### DATA SHOWN
########################################

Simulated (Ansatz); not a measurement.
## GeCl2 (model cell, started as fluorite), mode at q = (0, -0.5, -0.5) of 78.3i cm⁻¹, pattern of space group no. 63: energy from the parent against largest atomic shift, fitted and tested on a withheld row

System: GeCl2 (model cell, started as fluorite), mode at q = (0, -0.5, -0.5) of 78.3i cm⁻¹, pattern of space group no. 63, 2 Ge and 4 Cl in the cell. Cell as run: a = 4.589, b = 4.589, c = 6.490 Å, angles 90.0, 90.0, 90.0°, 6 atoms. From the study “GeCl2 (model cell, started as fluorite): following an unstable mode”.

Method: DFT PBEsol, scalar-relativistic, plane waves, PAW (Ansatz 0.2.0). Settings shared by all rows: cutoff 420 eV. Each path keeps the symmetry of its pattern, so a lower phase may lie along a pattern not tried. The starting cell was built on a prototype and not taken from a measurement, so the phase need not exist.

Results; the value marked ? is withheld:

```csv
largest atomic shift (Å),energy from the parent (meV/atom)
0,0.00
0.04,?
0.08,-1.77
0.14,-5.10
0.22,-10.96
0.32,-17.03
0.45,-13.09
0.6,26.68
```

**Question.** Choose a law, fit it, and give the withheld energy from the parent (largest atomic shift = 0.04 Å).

########################################

All of the entries above need to be set down again exactly.

Simulated (Ansatz); not a measurement.
## GeCl2 (model cell, started as fluorite), mode at q = (0, -0.5, -0.5) of 78.3i cm⁻¹, pattern of space group no. 63: energy from the parent against largest atomic shift, fitted and tested on a withheld row

System: GeCl2 (model cell, started as fluorite), mode at q = (0, -0.5, -0.5) of 78.3i cm⁻¹, pattern of space group no. 63, 2 Ge and 4 Cl in the cell. Cell as run: a = 4.589, b = 4.589, c = 6.490 Å, angles 90.0, 90.0, 90.0°, 6 atoms. From the study “GeCl2 (model cell, started as fluorite): following an unstable mode”.

Method: DFT PBEsol, scalar-relativistic, plane waves, PAW (Ansatz 0.2.0). Settings shared by all rows: cutoff 420 eV. Each path keeps the symmetry of its pattern, so a lower phase may lie along a pattern not tried. The starting cell was built on a prototype and not taken from a measurement, so the phase need not exist.

Results; the value marked ? is withheld:

```csv
largest atomic shift (Å),energy from the parent (meV/atom)
0,0.00
0.04,?
0.08,-1.77
0.14,-5.10
0.22,-10.96
0.32,-17.03
0.45,-13.09
0.6,26.68
```

**Question.** Choose a law, fit it, and give the withheld energy from the parent (largest atomic shift = 0.04 Å).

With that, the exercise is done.